• **Work request**: All of the data needs to be reproduced with no alterations.

• **Supplied data**:
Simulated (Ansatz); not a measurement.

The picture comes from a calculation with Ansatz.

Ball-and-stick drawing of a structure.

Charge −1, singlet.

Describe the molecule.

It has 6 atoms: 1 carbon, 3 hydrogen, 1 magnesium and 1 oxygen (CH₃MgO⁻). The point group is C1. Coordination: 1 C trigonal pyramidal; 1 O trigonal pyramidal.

• **Written reply**:
Simulated (Ansatz); not a measurement.

The picture comes from a calculation with Ansatz.

Ball-and-stick drawing of a structure.

Charge −1, singlet.

Describe the molecule.

It has 6 atoms: 1 carbon, 3 hydrogen, 1 magnesium and 1 oxygen (CH₃MgO⁻). The point group is C1. Coordination: 1 C trigonal pyramidal; 1 O trigonal pyramidal.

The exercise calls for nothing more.